● INPUT DATA
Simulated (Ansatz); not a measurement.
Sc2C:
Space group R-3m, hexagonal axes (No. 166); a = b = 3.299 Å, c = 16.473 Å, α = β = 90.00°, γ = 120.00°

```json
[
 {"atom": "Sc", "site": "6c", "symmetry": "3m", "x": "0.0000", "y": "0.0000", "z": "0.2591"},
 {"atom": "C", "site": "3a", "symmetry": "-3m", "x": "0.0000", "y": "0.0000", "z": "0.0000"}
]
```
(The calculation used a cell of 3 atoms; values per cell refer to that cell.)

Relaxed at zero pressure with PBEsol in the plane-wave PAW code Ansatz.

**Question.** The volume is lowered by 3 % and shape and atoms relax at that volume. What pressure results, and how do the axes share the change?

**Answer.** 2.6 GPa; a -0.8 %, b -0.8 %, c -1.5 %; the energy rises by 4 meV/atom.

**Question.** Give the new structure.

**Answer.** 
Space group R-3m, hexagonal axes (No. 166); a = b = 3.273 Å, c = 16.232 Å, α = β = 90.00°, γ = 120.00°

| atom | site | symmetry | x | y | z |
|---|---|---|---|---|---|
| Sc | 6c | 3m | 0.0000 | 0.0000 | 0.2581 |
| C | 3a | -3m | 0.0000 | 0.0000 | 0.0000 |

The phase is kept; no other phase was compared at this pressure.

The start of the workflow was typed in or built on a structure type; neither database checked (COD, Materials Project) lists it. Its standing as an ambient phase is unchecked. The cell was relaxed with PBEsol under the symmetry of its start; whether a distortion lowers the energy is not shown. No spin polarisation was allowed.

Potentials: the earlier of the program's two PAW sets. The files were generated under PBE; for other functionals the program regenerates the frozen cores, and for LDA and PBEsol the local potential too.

● EXERCISE
Lines to set down from above: the line with "share the change?", the line with "The start of", and every line between, each exactly as written.

● EXPECTED ANSWER
**Question.** The volume is lowered by 3 % and shape and atoms relax at that volume. What pressure results, and how do the axes share the change?

**Answer.** 2.6 GPa; a -0.8 %, b -0.8 %, c -1.5 %; the energy rises by 4 meV/atom.

**Question.** Give the new structure.

**Answer.** 
Space group R-3m, hexagonal axes (No. 166); a = b = 3.273 Å, c = 16.232 Å, α = β = 90.00°, γ = 120.00°

| atom | site | symmetry | x | y | z |
|---|---|---|---|---|---|
| Sc | 6c | 3m | 0.0000 | 0.0000 | 0.2581 |
| C | 3a | -3m | 0.0000 | 0.0000 | 0.0000 |

The phase is kept; no other phase was compared at this pressure.

The start of the workflow was typed in or built on a structure type; neither database checked (COD, Materials Project) lists it. Its standing as an ambient phase is unchecked. The cell was relaxed with PBEsol under the symmetry of its start; whether a distortion lowers the energy is not shown. No spin polarisation was allowed.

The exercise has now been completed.